_Brief_. Only the lines below from the one containing "waves, PAW |" to the one containing "0.97 | -0.003 |" should be repeated, both included and unchanged.

_Given entries_.
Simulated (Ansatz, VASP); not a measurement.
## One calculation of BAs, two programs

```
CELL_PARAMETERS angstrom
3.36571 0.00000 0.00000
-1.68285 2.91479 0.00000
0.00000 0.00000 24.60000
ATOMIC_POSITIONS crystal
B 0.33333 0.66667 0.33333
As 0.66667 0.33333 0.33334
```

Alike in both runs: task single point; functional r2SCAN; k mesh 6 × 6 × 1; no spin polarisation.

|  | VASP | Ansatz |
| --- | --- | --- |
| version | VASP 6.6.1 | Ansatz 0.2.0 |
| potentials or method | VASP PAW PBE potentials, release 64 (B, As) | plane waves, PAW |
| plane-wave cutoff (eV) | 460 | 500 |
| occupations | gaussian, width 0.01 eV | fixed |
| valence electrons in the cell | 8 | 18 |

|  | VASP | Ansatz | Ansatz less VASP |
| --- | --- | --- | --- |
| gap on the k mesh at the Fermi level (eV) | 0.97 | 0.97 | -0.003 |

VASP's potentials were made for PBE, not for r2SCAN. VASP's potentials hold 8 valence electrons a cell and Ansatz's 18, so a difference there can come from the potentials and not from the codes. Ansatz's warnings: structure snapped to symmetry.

_Your response_.
| potentials or method | VASP PAW PBE potentials, release 64 (B, As) | plane waves, PAW |
| plane-wave cutoff (eV) | 460 | 500 |
| occupations | gaussian, width 0.01 eV | fixed |
| valence electrons in the cell | 8 | 18 |

|  | VASP | Ansatz | Ansatz less VASP |
| --- | --- | --- | --- |
| gap on the k mesh at the Fermi level (eV) | 0.97 | 0.97 | -0.003 |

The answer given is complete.